■ TASK ITEM ■
Retype verbatim the lines of the listing, from the very first through the line with "the system N-O-V**".

■ EXCERPTED RECORDS ■
◆ ◆ ◆

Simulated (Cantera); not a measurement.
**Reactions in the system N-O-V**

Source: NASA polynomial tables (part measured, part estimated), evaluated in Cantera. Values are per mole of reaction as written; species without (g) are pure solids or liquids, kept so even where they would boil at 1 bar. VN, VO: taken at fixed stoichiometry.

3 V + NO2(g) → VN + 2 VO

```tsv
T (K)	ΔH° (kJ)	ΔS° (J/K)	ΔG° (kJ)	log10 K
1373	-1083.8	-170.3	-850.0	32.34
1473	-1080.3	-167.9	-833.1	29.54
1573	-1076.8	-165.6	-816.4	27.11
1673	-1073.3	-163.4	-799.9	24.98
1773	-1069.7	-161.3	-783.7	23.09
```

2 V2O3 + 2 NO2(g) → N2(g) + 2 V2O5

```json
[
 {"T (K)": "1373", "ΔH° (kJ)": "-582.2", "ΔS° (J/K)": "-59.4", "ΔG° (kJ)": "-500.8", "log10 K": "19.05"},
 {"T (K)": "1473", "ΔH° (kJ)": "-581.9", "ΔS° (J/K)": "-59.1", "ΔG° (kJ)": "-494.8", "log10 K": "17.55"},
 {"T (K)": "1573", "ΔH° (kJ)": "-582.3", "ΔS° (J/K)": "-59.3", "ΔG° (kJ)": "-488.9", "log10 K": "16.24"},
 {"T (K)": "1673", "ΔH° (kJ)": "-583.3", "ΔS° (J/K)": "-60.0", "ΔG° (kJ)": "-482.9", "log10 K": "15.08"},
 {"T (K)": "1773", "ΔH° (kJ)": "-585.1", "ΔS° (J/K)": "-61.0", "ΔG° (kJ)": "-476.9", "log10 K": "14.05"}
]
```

◆ ◆ ◆

■ WORKED SOLUTION ■
Simulated (Cantera); not a measurement.
**Reactions in the system N-O-V**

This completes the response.